**REQUIREMENT:** Starting with the line that contains "The first (ABINIT, G0W0" and stopping after the line that contains "Q: What gap", copy the entries below exactly. Include nothing else.

++++
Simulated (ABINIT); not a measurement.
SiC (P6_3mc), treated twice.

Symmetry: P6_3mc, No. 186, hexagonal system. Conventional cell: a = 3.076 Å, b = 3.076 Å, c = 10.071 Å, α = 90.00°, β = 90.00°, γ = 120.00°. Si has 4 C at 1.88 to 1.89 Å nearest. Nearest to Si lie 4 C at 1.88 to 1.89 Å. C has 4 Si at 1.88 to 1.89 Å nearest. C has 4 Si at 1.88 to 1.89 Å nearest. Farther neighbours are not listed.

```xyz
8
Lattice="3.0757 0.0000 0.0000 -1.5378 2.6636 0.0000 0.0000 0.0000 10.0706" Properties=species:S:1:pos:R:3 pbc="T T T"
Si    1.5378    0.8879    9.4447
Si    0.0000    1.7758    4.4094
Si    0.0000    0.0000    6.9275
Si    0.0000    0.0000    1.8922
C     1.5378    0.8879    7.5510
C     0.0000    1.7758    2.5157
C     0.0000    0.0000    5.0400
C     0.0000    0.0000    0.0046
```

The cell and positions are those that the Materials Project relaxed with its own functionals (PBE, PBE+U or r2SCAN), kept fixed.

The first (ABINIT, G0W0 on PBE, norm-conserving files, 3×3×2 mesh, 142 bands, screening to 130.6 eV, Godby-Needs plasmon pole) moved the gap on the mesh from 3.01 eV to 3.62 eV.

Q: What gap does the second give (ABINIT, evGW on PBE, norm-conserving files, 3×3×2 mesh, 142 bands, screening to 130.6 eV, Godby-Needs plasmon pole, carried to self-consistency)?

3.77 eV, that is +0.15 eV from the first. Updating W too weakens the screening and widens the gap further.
++++

**EXERCISE SOLUTION:**
The first (ABINIT, G0W0 on PBE, norm-conserving files, 3×3×2 mesh, 142 bands, screening to 130.6 eV, Godby-Needs plasmon pole) moved the gap on the mesh from 3.01 eV to 3.62 eV.

Q: What gap does the second give (ABINIT, evGW on PBE, norm-conserving files, 3×3×2 mesh, 142 bands, screening to 130.6 eV, Godby-Needs plasmon pole, carried to self-consistency)?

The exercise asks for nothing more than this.